%%
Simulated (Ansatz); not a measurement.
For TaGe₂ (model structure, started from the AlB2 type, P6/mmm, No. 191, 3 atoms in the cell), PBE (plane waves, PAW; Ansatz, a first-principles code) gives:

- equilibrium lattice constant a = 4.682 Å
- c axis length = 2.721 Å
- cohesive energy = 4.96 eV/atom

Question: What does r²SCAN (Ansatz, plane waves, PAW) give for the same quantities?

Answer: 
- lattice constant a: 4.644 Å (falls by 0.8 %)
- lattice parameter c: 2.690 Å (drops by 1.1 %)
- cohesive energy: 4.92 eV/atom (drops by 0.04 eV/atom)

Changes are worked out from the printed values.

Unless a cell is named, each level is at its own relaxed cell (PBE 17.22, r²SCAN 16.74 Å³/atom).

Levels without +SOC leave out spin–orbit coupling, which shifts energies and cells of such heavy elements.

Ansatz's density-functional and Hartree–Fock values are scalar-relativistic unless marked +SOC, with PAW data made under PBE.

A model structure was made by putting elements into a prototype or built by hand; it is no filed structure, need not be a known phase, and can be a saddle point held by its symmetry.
%%

Retype exactly the lines of the data above that fall between the line with "- lattice constant" and the line with "Ansatz's density-functional and", inclusive, and add nothing.

● **Response box**
- lattice constant a: 4.644 Å (falls by 0.8 %)
- lattice parameter c: 2.690 Å (drops by 1.1 %)
- cohesive energy: 4.92 eV/atom (drops by 0.04 eV/atom)

Changes are worked out from the printed values.

Unless a cell is named, each level is at its own relaxed cell (PBE 17.22, r²SCAN 16.74 Å³/atom).

Levels without +SOC leave out spin–orbit coupling, which shifts energies and cells of such heavy elements.

Ansatz's density-functional and Hartree–Fock values are scalar-relativistic unless marked +SOC, with PAW data made under PBE.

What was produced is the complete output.